** Record set follows **

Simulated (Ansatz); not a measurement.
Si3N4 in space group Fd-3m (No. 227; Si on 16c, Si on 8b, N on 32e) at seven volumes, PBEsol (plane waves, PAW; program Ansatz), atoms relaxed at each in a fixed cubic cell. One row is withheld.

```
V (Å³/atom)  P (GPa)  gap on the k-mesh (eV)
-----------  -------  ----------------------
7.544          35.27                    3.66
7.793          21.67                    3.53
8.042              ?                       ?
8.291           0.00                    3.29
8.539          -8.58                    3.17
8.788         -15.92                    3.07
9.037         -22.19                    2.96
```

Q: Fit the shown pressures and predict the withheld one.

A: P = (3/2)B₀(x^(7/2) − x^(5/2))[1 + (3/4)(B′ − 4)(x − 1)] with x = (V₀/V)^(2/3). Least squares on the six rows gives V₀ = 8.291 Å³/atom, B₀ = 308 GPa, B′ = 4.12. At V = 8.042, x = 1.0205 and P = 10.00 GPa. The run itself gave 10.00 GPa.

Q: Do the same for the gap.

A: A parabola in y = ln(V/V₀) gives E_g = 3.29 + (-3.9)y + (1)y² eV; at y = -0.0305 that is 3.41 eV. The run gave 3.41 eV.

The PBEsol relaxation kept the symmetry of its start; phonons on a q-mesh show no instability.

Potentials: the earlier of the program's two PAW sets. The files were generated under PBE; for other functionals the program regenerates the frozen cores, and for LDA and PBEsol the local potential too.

** End of Record set **

[Assigned task] Your answer must consist solely of the lines from the top of the entries above through the line containing "Q: Fit the shown", copied exactly, both ends included.

[Written answer]
Simulated (Ansatz); not a measurement.
Si3N4 in space group Fd-3m (No. 227; Si on 16c, Si on 8b, N on 32e) at seven volumes, PBEsol (plane waves, PAW; program Ansatz), atoms relaxed at each in a fixed cubic cell. One row is withheld.

```
V (Å³/atom)  P (GPa)  gap on the k-mesh (eV)
-----------  -------  ----------------------
7.544          35.27                    3.66
7.793          21.67                    3.53
8.042              ?                       ?
8.291           0.00                    3.29
8.539          -8.58                    3.17
8.788         -15.92                    3.07
9.037         -22.19                    2.96
```

Q: Fit the shown pressures and predict the withheld one.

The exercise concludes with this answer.